* Record set:
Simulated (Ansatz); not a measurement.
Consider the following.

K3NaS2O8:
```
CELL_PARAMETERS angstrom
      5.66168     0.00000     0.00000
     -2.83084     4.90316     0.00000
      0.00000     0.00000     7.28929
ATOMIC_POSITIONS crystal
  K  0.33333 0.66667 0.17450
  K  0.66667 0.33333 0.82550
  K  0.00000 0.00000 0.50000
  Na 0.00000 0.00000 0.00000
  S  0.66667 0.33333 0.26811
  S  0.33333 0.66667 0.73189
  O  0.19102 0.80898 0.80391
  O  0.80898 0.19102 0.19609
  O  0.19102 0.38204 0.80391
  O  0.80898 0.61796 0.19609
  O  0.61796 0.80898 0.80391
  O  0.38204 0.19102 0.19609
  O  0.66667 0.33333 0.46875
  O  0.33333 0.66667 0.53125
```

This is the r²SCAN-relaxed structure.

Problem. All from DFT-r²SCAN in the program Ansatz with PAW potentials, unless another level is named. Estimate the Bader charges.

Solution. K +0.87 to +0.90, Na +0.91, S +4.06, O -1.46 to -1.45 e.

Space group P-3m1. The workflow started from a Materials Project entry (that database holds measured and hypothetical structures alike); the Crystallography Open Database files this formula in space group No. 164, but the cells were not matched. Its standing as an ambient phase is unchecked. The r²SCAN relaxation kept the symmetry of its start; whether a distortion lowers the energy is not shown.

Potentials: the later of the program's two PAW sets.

* Requirement: Word for word, restate all of the data shown above.

* Written answer:
Simulated (Ansatz); not a measurement.
Consider the following.

K3NaS2O8:
```
CELL_PARAMETERS angstrom
      5.66168     0.00000     0.00000
     -2.83084     4.90316     0.00000
      0.00000     0.00000     7.28929
ATOMIC_POSITIONS crystal
  K  0.33333 0.66667 0.17450
  K  0.66667 0.33333 0.82550
  K  0.00000 0.00000 0.50000
  Na 0.00000 0.00000 0.00000
  S  0.66667 0.33333 0.26811
  S  0.33333 0.66667 0.73189
  O  0.19102 0.80898 0.80391
  O  0.80898 0.19102 0.19609
  O  0.19102 0.38204 0.80391
  O  0.80898 0.61796 0.19609
  O  0.61796 0.80898 0.80391
  O  0.38204 0.19102 0.19609
  O  0.66667 0.33333 0.46875
  O  0.33333 0.66667 0.53125
```

This is the r²SCAN-relaxed structure.

Problem. All from DFT-r²SCAN in the program Ansatz with PAW potentials, unless another level is named. Estimate the Bader charges.

Solution. K +0.87 to +0.90, Na +0.91, S +4.06, O -1.46 to -1.45 e.

Space group P-3m1. The workflow started from a Materials Project entry (that database holds measured and hypothetical structures alike); the Crystallography Open Database files this formula in space group No. 164, but the cells were not matched. Its standing as an ambient phase is unchecked. The r²SCAN relaxation kept the symmetry of its start; whether a distortion lowers the energy is not shown.

Potentials: the later of the program's two PAW sets.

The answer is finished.